◆ Entries provided:
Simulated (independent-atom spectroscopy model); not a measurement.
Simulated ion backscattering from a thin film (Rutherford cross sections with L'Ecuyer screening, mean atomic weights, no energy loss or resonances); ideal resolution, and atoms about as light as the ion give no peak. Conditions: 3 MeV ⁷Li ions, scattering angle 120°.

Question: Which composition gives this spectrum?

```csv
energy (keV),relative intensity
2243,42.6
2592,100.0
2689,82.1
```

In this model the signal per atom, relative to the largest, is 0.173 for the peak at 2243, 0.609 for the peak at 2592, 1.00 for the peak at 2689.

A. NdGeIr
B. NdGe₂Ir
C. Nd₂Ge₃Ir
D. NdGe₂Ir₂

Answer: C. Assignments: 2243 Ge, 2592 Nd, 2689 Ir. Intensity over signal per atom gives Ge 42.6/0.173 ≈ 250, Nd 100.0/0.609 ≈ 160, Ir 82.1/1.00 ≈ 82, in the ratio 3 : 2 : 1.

◆ Requirement: Quote the listing word for word from its first line through the line in which "D. NdGe₂Ir₂" appears.

◆ Worked solution:
Simulated (independent-atom spectroscopy model); not a measurement.
Simulated ion backscattering from a thin film (Rutherford cross sections with L'Ecuyer screening, mean atomic weights, no energy loss or resonances); ideal resolution, and atoms about as light as the ion give no peak. Conditions: 3 MeV ⁷Li ions, scattering angle 120°.

Question: Which composition gives this spectrum?

```csv
energy (keV),relative intensity
2243,42.6
2592,100.0
2689,82.1
```

In this model the signal per atom, relative to the largest, is 0.173 for the peak at 2243, 0.609 for the peak at 2592, 1.00 for the peak at 2689.

A. NdGeIr
B. NdGe₂Ir
C. Nd₂Ge₃Ir
D. NdGe₂Ir₂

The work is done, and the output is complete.